**** Supplied material
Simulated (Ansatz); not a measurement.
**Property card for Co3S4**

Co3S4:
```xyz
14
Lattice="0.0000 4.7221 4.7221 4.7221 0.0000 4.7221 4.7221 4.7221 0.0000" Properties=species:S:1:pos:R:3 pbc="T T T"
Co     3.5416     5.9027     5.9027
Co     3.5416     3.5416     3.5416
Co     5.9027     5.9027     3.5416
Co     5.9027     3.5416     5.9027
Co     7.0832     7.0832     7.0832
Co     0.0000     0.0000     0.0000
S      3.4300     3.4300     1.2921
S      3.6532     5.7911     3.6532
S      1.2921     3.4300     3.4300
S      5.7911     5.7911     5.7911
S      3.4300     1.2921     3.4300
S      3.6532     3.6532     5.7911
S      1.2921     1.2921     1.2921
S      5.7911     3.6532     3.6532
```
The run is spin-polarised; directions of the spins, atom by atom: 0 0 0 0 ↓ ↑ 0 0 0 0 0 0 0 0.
********

Task item: Nothing should be left out: copy the material exactly.

Answer area:
Simulated (Ansatz); not a measurement.
**Property card for Co3S4**

Co3S4:
```xyz
14
Lattice="0.0000 4.7221 4.7221 4.7221 0.0000 4.7221 4.7221 4.7221 0.0000" Properties=species:S:1:pos:R:3 pbc="T T T"
Co     3.5416     5.9027     5.9027
Co     3.5416     3.5416     3.5416
Co     5.9027     5.9027     3.5416
Co     5.9027     3.5416     5.9027
Co     7.0832     7.0832     7.0832
Co     0.0000     0.0000     0.0000
S      3.4300     3.4300     1.2921
S      3.6532     5.7911     3.6532
S      1.2921     3.4300     3.4300
S      5.7911     5.7911     5.7911
S      3.4300     1.2921     3.4300
S      3.6532     3.6532     5.7911
S      1.2921     1.2921     1.2921
S      5.7911     3.6532     3.6532
```
The run is spin-polarised; directions of the spins, atom by atom: 0 0 0 0 ↓ ↑ 0 0 0 0 0 0 0 0.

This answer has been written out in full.